Return all the entries. Match them word for word.

====

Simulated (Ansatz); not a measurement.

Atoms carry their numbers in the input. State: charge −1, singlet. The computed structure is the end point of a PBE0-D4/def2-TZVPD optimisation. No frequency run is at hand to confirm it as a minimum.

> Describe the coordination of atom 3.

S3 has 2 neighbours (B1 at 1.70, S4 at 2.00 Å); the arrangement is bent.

====

§ WRITTEN SOLUTION:
Simulated (Ansatz); not a measurement.

Atoms carry their numbers in the input. State: charge −1, singlet. The computed structure is the end point of a PBE0-D4/def2-TZVPD optimisation. No frequency run is at hand to confirm it as a minimum.

> Describe the coordination of atom 3.

S3 has 2 neighbours (B1 at 1.70, S4 at 2.00 Å); the arrangement is bent.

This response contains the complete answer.